▶ **ACTION ITEM**:
From top to bottom, return the records that follow exactly.

○ ○ ○ ○

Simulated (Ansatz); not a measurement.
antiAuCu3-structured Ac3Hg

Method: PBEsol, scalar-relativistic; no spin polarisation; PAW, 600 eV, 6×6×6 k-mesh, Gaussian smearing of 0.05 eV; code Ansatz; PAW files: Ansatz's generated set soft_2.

○ ○ ○ ○

▶ **ANSWER SECTION**:
Simulated (Ansatz); not a measurement.
antiAuCu3-structured Ac3Hg

Method: PBEsol, scalar-relativistic; no spin polarisation; PAW, 600 eV, 6×6×6 k-mesh, Gaussian smearing of 0.05 eV; code Ansatz; PAW files: Ansatz's generated set soft_2.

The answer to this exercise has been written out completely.